*** RECORDS SUPPLIED

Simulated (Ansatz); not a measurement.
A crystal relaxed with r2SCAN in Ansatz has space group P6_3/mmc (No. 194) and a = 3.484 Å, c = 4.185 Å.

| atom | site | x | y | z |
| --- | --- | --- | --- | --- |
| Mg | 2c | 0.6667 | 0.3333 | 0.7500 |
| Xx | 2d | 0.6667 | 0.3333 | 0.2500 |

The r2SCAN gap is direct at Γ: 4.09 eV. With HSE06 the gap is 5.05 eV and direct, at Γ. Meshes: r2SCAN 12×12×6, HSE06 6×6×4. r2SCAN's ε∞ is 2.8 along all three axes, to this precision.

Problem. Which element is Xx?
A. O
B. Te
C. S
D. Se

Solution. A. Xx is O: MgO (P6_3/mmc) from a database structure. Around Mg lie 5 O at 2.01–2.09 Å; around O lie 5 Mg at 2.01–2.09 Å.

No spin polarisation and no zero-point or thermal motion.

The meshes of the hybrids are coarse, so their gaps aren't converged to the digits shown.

******

ACTIVITY
Every line of the listing should be given again exactly.

RESPONSE AREA
Simulated (Ansatz); not a measurement.
A crystal relaxed with r2SCAN in Ansatz has space group P6_3/mmc (No. 194) and a = 3.484 Å, c = 4.185 Å.

| atom | site | x | y | z |
| --- | --- | --- | --- | --- |
| Mg | 2c | 0.6667 | 0.3333 | 0.7500 |
| Xx | 2d | 0.6667 | 0.3333 | 0.2500 |

The r2SCAN gap is direct at Γ: 4.09 eV. With HSE06 the gap is 5.05 eV and direct, at Γ. Meshes: r2SCAN 12×12×6, HSE06 6×6×4. r2SCAN's ε∞ is 2.8 along all three axes, to this precision.

Problem. Which element is Xx?
A. O
B. Te
C. S
D. Se

Solution. A. Xx is O: MgO (P6_3/mmc) from a database structure. Around Mg lie 5 O at 2.01–2.09 Å; around O lie 5 Mg at 2.01–2.09 Å.

No spin polarisation and no zero-point or thermal motion.

The meshes of the hybrids are coarse, so their gaps aren't converged to the digits shown.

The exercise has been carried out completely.